In the listing below, find the line that contains "- Energy extrapolated" and the line that contains "N 2 | 5.35 |". Quote both and every line between them, exactly, and nothing more.

►
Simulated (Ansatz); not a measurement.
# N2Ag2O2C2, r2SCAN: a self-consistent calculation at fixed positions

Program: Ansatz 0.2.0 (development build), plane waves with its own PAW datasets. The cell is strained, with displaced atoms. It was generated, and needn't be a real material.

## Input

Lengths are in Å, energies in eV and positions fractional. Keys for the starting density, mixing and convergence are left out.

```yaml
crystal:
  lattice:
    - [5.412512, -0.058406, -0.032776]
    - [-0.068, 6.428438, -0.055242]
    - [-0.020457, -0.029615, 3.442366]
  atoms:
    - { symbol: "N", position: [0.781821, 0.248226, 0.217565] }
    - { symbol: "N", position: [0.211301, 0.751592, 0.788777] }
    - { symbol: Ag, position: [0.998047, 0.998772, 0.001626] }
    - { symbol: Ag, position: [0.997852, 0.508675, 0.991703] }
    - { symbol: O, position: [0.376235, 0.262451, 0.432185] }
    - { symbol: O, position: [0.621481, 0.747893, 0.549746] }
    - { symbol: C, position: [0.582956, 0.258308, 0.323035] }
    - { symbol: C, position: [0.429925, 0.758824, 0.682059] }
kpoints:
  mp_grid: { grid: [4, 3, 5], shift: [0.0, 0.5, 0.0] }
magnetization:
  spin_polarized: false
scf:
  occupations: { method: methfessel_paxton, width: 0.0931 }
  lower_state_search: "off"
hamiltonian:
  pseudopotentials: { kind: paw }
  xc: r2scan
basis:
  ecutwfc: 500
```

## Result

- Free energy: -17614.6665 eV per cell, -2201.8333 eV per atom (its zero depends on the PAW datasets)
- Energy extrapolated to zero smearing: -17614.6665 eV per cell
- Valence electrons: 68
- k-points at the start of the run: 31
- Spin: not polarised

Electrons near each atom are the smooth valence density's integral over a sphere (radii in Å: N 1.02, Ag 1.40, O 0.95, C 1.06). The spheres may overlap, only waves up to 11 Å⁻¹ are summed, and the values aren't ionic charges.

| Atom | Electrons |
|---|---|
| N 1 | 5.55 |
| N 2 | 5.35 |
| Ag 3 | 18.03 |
◄

Answer box –
- Energy extrapolated to zero smearing: -17614.6665 eV per cell
- Valence electrons: 68
- k-points at the start of the run: 31
- Spin: not polarised

Electrons near each atom are the smooth valence density's integral over a sphere (radii in Å: N 1.02, Ag 1.40, O 0.95, C 1.06). The spheres may overlap, only waves up to 11 Å⁻¹ are summed, and the values aren't ionic charges.

| Atom | Electrons |
|---|---|
| N 1 | 5.55 |
| N 2 | 5.35 |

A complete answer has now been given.